● **Action item**: Please reproduce each line of the data below exactly as shown.

● **Data**:
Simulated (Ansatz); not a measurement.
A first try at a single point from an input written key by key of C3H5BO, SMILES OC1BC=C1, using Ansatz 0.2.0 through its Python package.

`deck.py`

● **Problem solution**:
Simulated (Ansatz); not a measurement.
A first try at a single point from an input written key by key of C3H5BO, SMILES OC1BC=C1, using Ansatz 0.2.0 through its Python package.

`deck.py`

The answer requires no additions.